==== Data for review

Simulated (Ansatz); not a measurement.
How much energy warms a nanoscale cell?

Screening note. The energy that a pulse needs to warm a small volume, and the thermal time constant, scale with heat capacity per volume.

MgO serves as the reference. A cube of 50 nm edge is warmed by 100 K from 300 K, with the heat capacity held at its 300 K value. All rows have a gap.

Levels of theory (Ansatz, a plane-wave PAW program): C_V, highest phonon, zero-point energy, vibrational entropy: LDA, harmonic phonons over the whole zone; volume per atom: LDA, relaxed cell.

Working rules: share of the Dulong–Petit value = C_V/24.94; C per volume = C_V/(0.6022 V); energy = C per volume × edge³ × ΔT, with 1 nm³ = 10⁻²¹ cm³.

========

Exercise → Using the material above, print every entry exactly as written.

Written response →
Simulated (Ansatz); not a measurement.
How much energy warms a nanoscale cell?

Screening note. The energy that a pulse needs to warm a small volume, and the thermal time constant, scale with heat capacity per volume.

MgO serves as the reference. A cube of 50 nm edge is warmed by 100 K from 300 K, with the heat capacity held at its 300 K value. All rows have a gap.

Levels of theory (Ansatz, a plane-wave PAW program): C_V, highest phonon, zero-point energy, vibrational entropy: LDA, harmonic phonons over the whole zone; volume per atom: LDA, relaxed cell.

Working rules: share of the Dulong–Petit value = C_V/24.94; C per volume = C_V/(0.6022 V); energy = C per volume × edge³ × ΔT, with 1 nm³ = 10⁻²¹ cm³.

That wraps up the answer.